## Work item
Set down the full listing exactly, character for character.

•••••

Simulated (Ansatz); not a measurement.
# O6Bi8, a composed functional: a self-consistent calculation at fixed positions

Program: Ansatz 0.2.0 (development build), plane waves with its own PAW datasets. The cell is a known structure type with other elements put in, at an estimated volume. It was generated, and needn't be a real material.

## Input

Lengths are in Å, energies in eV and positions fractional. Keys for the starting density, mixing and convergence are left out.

•••••

## Response
Simulated (Ansatz); not a measurement.
# O6Bi8, a composed functional: a self-consistent calculation at fixed positions

Program: Ansatz 0.2.0 (development build), plane waves with its own PAW datasets. The cell is a known structure type with other elements put in, at an estimated volume. It was generated, and needn't be a real material.

## Input

Lengths are in Å, energies in eV and positions fractional. Keys for the starting density, mixing and convergence are left out.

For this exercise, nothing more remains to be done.